▶ DATASET ENTRIES:
--------------------------------------------------
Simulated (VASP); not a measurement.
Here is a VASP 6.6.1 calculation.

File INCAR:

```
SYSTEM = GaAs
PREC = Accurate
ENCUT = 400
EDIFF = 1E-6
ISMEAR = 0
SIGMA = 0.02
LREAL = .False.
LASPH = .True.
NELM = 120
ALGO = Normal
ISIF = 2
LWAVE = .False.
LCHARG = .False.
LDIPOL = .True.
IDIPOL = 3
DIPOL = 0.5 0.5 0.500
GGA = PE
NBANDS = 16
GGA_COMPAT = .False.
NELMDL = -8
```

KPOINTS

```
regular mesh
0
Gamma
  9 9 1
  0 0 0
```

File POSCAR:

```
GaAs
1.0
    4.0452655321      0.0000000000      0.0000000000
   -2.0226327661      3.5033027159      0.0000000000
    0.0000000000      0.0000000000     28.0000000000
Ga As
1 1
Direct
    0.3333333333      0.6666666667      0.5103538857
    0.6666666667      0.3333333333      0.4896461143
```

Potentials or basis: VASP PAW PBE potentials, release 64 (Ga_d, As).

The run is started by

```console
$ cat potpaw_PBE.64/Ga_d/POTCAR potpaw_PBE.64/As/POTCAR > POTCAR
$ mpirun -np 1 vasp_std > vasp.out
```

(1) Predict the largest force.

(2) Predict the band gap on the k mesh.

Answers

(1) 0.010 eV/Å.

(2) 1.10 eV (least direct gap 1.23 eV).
--------------------------------------------------

▶ TASK ITEM:
Please make an exact copy of the lines above from the line with "(1) Predict the largest force." through the line with "(1) 0.010 eV/Å.", both ends included.

▶ ANSWER SECTION:
(1) Predict the largest force.

(2) Predict the band gap on the k mesh.

Answers

(1) 0.010 eV/Å.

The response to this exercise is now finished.